Using the listing below, print exactly everything from the line with "0.0000 | 0.0505 |" down to the line with "0.2670 | 0.7243 |", both included, and nothing more.

(INFORMATION SUPPLIED Opens)

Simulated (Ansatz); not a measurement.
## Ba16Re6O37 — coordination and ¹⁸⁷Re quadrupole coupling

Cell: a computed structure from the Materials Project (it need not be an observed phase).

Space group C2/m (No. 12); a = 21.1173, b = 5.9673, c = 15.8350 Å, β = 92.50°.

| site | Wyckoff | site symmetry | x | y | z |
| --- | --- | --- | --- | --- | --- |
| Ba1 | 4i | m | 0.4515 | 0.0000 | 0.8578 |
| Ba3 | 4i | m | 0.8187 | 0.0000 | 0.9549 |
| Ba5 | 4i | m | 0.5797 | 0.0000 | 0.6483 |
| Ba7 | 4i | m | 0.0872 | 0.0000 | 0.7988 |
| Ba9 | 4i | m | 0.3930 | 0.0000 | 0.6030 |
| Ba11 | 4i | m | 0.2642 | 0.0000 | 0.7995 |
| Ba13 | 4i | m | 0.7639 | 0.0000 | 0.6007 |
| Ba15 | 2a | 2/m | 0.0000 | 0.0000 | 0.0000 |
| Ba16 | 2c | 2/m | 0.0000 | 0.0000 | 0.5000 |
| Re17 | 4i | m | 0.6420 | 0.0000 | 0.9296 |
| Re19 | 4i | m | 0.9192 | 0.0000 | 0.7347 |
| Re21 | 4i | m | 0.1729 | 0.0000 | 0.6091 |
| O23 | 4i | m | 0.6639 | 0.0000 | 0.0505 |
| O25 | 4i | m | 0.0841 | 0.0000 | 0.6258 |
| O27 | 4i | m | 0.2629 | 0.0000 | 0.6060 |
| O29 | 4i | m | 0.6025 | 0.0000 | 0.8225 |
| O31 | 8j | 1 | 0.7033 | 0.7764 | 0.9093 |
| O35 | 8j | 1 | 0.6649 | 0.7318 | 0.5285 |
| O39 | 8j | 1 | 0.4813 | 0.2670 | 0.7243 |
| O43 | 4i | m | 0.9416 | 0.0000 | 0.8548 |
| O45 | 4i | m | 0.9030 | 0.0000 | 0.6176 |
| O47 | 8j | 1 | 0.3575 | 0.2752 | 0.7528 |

(INFORMATION SUPPLIED Closes)

→ PROBLEM SOLUTION
| O23 | 4i | m | 0.6639 | 0.0000 | 0.0505 |
| O25 | 4i | m | 0.0841 | 0.0000 | 0.6258 |
| O27 | 4i | m | 0.2629 | 0.0000 | 0.6060 |
| O29 | 4i | m | 0.6025 | 0.0000 | 0.8225 |
| O31 | 8j | 1 | 0.7033 | 0.7764 | 0.9093 |
| O35 | 8j | 1 | 0.6649 | 0.7318 | 0.5285 |
| O39 | 8j | 1 | 0.4813 | 0.2670 | 0.7243 |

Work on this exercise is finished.